# REQUIRED ACTION
Restate every line of the material, word for word.

--

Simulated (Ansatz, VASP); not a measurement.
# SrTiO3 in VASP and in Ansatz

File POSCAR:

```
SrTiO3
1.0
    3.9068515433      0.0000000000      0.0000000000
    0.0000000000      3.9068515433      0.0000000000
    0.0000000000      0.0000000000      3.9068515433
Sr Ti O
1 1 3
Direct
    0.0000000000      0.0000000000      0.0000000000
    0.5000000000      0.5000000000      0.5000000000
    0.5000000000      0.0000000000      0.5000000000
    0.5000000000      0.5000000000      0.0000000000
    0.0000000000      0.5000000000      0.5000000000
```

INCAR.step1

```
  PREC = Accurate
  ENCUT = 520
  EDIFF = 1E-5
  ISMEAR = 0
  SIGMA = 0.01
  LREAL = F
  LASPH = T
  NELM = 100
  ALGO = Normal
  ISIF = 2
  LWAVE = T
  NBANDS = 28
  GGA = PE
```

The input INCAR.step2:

--

# PROBLEM SOLUTION
Simulated (Ansatz, VASP); not a measurement.
# SrTiO3 in VASP and in Ansatz

File POSCAR:

```
SrTiO3
1.0
    3.9068515433      0.0000000000      0.0000000000
    0.0000000000      3.9068515433      0.0000000000
    0.0000000000      0.0000000000      3.9068515433
Sr Ti O
1 1 3
Direct
    0.0000000000      0.0000000000      0.0000000000
    0.5000000000      0.5000000000      0.5000000000
    0.5000000000      0.0000000000      0.5000000000
    0.5000000000      0.5000000000      0.0000000000
    0.0000000000      0.5000000000      0.5000000000
```

INCAR.step1

```
  PREC = Accurate
  ENCUT = 520
  EDIFF = 1E-5
  ISMEAR = 0
  SIGMA = 0.01
  LREAL = F
  LASPH = T
  NELM = 100
  ALGO = Normal
  ISIF = 2
  LWAVE = T
  NBANDS = 28
  GGA = PE
```

The input INCAR.step2:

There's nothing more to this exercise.